▼

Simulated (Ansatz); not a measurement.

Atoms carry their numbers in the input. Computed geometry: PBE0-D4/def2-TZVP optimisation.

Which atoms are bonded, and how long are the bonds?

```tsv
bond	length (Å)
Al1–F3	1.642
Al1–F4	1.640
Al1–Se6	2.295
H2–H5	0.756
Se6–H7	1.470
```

▲

__Work order__. Your response needs to restate the lines above exactly.

__Written response__.
Simulated (Ansatz); not a measurement.

Atoms carry their numbers in the input. Computed geometry: PBE0-D4/def2-TZVP optimisation.

Which atoms are bonded, and how long are the bonds?

```tsv
bond	length (Å)
Al1–F3	1.642
Al1–F4	1.640
Al1–Se6	2.295
H2–H5	0.756
Se6–H7	1.470
```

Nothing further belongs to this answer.